■ **Requirement**: Give back the whole listing exactly as it is written.

■ **Data under study**:
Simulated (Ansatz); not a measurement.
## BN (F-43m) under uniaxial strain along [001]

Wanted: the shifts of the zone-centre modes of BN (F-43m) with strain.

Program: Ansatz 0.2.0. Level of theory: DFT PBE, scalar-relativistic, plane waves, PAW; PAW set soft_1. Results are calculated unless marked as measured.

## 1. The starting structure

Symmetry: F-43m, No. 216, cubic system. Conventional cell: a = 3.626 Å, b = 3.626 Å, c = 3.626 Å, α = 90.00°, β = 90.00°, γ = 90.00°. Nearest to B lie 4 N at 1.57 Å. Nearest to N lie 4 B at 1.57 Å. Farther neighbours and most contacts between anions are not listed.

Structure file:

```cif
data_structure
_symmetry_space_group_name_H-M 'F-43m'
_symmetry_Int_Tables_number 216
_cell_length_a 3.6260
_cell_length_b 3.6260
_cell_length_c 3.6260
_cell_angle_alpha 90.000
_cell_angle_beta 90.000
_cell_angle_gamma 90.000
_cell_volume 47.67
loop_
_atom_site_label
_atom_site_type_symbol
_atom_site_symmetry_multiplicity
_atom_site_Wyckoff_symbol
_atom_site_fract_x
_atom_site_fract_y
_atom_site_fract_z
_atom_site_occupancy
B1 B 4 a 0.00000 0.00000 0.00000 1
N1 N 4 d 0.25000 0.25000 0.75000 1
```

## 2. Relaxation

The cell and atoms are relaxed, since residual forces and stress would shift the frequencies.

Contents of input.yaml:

■ **Written solution**:
Simulated (Ansatz); not a measurement.
## BN (F-43m) under uniaxial strain along [001]

Wanted: the shifts of the zone-centre modes of BN (F-43m) with strain.

Program: Ansatz 0.2.0. Level of theory: DFT PBE, scalar-relativistic, plane waves, PAW; PAW set soft_1. Results are calculated unless marked as measured.

## 1. The starting structure

Symmetry: F-43m, No. 216, cubic system. Conventional cell: a = 3.626 Å, b = 3.626 Å, c = 3.626 Å, α = 90.00°, β = 90.00°, γ = 90.00°. Nearest to B lie 4 N at 1.57 Å. Nearest to N lie 4 B at 1.57 Å. Farther neighbours and most contacts between anions are not listed.

Structure file:

```cif
data_structure
_symmetry_space_group_name_H-M 'F-43m'
_symmetry_Int_Tables_number 216
_cell_length_a 3.6260
_cell_length_b 3.6260
_cell_length_c 3.6260
_cell_angle_alpha 90.000
_cell_angle_beta 90.000
_cell_angle_gamma 90.000
_cell_volume 47.67
loop_
_atom_site_label
_atom_site_type_symbol
_atom_site_symmetry_multiplicity
_atom_site_Wyckoff_symbol
_atom_site_fract_x
_atom_site_fract_y
_atom_site_fract_z
_atom_site_occupancy
B1 B 4 a 0.00000 0.00000 0.00000 1
N1 N 4 d 0.25000 0.25000 0.75000 1
```

## 2. Relaxation

The cell and atoms are relaxed, since residual forces and stress would shift the frequencies.

Contents of input.yaml:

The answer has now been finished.